* Activity:
The line containing "Wanted: the gap, valleys, effective" marks the end: output every line of the data up to it, and that line too, exactly as written.

* Extracted material:
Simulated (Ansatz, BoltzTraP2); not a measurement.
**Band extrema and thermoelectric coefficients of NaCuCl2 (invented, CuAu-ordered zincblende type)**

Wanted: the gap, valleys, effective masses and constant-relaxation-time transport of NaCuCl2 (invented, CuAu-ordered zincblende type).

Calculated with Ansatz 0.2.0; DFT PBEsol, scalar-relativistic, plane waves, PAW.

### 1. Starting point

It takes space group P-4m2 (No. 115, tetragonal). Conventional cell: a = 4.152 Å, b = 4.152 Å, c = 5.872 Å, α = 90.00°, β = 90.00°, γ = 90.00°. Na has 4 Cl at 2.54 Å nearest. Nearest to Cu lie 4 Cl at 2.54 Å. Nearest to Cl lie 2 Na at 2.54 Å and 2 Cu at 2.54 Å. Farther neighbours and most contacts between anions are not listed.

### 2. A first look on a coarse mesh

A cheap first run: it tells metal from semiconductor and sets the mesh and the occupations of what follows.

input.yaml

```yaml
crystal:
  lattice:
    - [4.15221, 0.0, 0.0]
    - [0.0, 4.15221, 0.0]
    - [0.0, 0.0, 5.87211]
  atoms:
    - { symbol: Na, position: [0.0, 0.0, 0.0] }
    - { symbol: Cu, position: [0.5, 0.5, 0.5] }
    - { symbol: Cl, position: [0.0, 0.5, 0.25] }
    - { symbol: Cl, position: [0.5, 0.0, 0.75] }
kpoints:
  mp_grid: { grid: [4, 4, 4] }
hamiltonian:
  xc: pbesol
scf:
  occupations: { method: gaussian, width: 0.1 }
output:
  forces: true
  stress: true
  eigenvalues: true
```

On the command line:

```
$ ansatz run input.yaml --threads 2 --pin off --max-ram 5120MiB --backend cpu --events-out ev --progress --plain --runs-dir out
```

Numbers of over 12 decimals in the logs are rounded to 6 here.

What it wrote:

* Task output:
Simulated (Ansatz, BoltzTraP2); not a measurement.
**Band extrema and thermoelectric coefficients of NaCuCl2 (invented, CuAu-ordered zincblende type)**

Wanted: the gap, valleys, effective masses and constant-relaxation-time transport of NaCuCl2 (invented, CuAu-ordered zincblende type).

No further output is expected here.